(EXTRACTED RECORDS Opens)

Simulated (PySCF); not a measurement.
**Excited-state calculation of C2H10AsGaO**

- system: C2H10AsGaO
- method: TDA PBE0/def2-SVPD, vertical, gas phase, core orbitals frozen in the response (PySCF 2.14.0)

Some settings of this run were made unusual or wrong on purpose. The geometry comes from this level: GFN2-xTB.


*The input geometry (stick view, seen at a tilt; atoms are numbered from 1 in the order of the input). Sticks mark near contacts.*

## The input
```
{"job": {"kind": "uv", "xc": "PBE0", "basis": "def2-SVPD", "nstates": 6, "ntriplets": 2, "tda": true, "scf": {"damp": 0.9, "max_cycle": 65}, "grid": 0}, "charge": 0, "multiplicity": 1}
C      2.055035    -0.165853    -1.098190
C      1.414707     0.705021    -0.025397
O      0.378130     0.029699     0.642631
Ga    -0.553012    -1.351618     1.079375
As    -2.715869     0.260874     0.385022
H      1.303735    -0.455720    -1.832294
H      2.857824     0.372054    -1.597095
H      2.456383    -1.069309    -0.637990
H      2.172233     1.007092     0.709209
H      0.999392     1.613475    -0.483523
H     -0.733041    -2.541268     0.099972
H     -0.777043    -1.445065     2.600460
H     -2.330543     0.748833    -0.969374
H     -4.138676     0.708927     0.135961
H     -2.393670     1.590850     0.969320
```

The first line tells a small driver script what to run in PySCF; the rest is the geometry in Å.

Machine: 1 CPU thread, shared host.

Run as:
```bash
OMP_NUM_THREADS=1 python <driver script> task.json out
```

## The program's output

(EXTRACTED RECORDS Closes)

ACTION ITEM
Output each line exactly, from the first line of the data down to the line that contains "- method: TDA", both included.

YOUR SOLUTION
Simulated (PySCF); not a measurement.
**Excited-state calculation of C2H10AsGaO**

- system: C2H10AsGaO
- method: TDA PBE0/def2-SVPD, vertical, gas phase, core orbitals frozen in the response (PySCF 2.14.0)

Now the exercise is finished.